Work item - Set down all the data again. Change nothing.

Supplied data START

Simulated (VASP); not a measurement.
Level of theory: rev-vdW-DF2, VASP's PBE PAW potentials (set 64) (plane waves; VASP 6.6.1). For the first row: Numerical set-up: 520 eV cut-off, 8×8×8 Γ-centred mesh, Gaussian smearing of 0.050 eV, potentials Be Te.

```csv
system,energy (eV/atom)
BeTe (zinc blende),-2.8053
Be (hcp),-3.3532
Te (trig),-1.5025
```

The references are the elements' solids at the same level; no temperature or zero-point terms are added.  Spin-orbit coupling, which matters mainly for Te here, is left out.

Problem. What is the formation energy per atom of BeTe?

Supplied data END

Result -
Simulated (VASP); not a measurement.
Level of theory: rev-vdW-DF2, VASP's PBE PAW potentials (set 64) (plane waves; VASP 6.6.1). For the first row: Numerical set-up: 520 eV cut-off, 8×8×8 Γ-centred mesh, Gaussian smearing of 0.050 eV, potentials Be Te.

```csv
system,energy (eV/atom)
BeTe (zinc blende),-2.8053
Be (hcp),-3.3532
Te (trig),-1.5025
```

The references are the elements' solids at the same level; no temperature or zero-point terms are added.  Spin-orbit coupling, which matters mainly for Te here, is left out.

Problem. What is the formation energy per atom of BeTe?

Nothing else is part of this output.